*Activity*: Quote the material below exactly as written, from the first line to the line that holds "Ion backscattering of TbMgGa", endpoints included.

*Data*:
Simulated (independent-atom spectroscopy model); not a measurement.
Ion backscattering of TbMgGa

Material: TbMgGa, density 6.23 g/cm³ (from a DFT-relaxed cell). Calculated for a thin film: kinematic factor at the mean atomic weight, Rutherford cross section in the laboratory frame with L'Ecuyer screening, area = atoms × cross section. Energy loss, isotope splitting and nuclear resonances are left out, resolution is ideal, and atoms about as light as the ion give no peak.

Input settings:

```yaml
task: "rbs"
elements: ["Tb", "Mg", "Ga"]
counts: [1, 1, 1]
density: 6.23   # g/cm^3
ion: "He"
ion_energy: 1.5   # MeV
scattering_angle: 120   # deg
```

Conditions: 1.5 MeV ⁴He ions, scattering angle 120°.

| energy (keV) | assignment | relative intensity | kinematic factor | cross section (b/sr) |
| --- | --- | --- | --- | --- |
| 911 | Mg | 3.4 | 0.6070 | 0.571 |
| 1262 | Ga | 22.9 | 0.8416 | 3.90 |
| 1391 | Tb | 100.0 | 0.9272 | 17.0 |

*Exercise answer*:
Simulated (independent-atom spectroscopy model); not a measurement.
Ion backscattering of TbMgGa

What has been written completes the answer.